• _Exercise data_
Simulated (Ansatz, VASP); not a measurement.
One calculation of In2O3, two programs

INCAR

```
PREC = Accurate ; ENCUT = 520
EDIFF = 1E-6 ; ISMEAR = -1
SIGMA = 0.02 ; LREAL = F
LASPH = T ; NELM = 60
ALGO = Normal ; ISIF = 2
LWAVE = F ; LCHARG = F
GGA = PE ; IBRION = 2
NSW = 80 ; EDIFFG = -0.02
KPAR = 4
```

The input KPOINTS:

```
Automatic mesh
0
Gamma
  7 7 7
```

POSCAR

• _Required action_
The reply must contain each line of the material, reproduced faithfully.

• _Result_
Simulated (Ansatz, VASP); not a measurement.
One calculation of In2O3, two programs

INCAR

```
PREC = Accurate ; ENCUT = 520
EDIFF = 1E-6 ; ISMEAR = -1
SIGMA = 0.02 ; LREAL = F
LASPH = T ; NELM = 60
ALGO = Normal ; ISIF = 2
LWAVE = F ; LCHARG = F
GGA = PE ; IBRION = 2
NSW = 80 ; EDIFFG = -0.02
KPAR = 4
```

The input KPOINTS:

```
Automatic mesh
0
Gamma
  7 7 7
```

POSCAR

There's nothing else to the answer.